### Assigned task
From the line below that contains "Answer: PBEsol: a" to the line that contains "0.36 | -2.6 |", repeat every line exactly, both ends included, and nothing else.

### Given records
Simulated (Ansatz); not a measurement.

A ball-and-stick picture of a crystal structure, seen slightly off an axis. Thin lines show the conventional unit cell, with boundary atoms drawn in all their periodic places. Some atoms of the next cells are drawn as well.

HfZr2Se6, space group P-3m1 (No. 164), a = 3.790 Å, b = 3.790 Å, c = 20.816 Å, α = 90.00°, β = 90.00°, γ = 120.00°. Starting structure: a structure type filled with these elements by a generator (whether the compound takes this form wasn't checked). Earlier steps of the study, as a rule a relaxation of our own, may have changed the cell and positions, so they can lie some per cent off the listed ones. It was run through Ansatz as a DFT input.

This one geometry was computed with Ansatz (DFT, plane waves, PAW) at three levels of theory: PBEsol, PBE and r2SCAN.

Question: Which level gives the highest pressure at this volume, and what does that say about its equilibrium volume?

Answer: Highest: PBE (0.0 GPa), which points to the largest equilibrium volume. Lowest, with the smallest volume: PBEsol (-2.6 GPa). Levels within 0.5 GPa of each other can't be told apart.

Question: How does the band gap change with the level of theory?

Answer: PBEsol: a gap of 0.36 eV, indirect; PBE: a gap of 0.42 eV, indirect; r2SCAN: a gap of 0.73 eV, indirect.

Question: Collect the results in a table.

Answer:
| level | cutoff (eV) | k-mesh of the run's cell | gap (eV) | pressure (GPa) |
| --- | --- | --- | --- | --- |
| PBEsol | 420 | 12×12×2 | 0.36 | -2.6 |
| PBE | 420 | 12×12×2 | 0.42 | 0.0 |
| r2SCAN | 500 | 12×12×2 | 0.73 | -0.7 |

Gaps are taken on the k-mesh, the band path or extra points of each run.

### Exercise response
Answer: PBEsol: a gap of 0.36 eV, indirect; PBE: a gap of 0.42 eV, indirect; r2SCAN: a gap of 0.73 eV, indirect.

Question: Collect the results in a table.

Answer:
| level | cutoff (eV) | k-mesh of the run's cell | gap (eV) | pressure (GPa) |
| --- | --- | --- | --- | --- |
| PBEsol | 420 | 12×12×2 | 0.36 | -2.6 |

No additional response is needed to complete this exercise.